Record extracts –
Start of Block

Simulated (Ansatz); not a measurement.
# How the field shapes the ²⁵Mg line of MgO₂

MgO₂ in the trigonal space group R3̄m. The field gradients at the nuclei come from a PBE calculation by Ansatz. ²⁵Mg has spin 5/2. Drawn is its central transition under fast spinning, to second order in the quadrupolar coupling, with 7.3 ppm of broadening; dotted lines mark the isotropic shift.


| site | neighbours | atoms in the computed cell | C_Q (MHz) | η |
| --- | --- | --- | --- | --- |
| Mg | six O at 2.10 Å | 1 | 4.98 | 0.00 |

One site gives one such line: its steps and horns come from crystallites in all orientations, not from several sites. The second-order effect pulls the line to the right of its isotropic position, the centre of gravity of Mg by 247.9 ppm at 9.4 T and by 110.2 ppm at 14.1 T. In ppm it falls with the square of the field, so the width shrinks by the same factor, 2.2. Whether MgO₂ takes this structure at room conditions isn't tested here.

End of Block

Activity –
Look back at the data above. Transcribe exactly the lines starting at the line that contains "C_Q (MHz) | η |" and ending at the line that contains "4.98 | 0.00 |".

Worked solution –
| site | neighbours | atoms in the computed cell | C_Q (MHz) | η |
| --- | --- | --- | --- | --- |
| Mg | six O at 2.10 Å | 1 | 4.98 | 0.00 |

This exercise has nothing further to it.